## ENTRIES PROVIDED:
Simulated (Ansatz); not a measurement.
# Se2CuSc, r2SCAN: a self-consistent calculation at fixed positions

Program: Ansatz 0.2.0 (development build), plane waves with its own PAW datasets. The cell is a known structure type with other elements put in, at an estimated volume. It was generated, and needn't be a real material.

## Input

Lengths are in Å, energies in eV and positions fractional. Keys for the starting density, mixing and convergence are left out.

## WORK INSTRUCTION:
Only the data above, repeated exactly, should make up the reply.

## RESPONSE BOX:
Simulated (Ansatz); not a measurement.
# Se2CuSc, r2SCAN: a self-consistent calculation at fixed positions

Program: Ansatz 0.2.0 (development build), plane waves with its own PAW datasets. The cell is a known structure type with other elements put in, at an estimated volume. It was generated, and needn't be a real material.

## Input

Lengths are in Å, energies in eV and positions fractional. Keys for the starting density, mixing and convergence are left out.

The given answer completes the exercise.